◆ Assigned task
Please transcribe all of the records precisely.

◆ Entries shown
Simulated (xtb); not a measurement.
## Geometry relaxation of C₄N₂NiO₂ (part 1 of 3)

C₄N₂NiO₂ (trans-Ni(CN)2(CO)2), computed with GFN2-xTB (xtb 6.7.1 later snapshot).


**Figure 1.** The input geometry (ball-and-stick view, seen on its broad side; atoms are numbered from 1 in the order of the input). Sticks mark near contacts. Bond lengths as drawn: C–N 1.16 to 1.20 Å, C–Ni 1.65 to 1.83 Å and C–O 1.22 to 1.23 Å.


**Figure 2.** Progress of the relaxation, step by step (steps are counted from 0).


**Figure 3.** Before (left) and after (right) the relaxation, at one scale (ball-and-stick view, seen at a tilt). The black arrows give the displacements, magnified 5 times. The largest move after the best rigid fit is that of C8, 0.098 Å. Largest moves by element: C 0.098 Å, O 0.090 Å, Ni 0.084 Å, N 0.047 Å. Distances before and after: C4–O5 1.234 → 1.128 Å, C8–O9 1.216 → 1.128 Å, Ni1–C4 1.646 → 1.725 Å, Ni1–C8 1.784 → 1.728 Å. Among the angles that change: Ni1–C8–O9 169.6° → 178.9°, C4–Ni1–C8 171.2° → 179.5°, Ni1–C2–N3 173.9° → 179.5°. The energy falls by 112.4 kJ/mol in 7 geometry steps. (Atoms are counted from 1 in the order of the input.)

◆ Answer space
Simulated (xtb); not a measurement.
## Geometry relaxation of C₄N₂NiO₂ (part 1 of 3)

C₄N₂NiO₂ (trans-Ni(CN)2(CO)2), computed with GFN2-xTB (xtb 6.7.1 later snapshot).


**Figure 1.** The input geometry (ball-and-stick view, seen on its broad side; atoms are numbered from 1 in the order of the input). Sticks mark near contacts. Bond lengths as drawn: C–N 1.16 to 1.20 Å, C–Ni 1.65 to 1.83 Å and C–O 1.22 to 1.23 Å.


**Figure 2.** Progress of the relaxation, step by step (steps are counted from 0).


**Figure 3.** Before (left) and after (right) the relaxation, at one scale (ball-and-stick view, seen at a tilt). The black arrows give the displacements, magnified 5 times. The largest move after the best rigid fit is that of C8, 0.098 Å. Largest moves by element: C 0.098 Å, O 0.090 Å, Ni 0.084 Å, N 0.047 Å. Distances before and after: C4–O5 1.234 → 1.128 Å, C8–O9 1.216 → 1.128 Å, Ni1–C4 1.646 → 1.725 Å, Ni1–C8 1.784 → 1.728 Å. Among the angles that change: Ni1–C8–O9 169.6° → 178.9°, C4–Ni1–C8 171.2° → 179.5°, Ni1–C2–N3 173.9° → 179.5°. The energy falls by 112.4 kJ/mol in 7 geometry steps. (Atoms are counted from 1 in the order of the input.)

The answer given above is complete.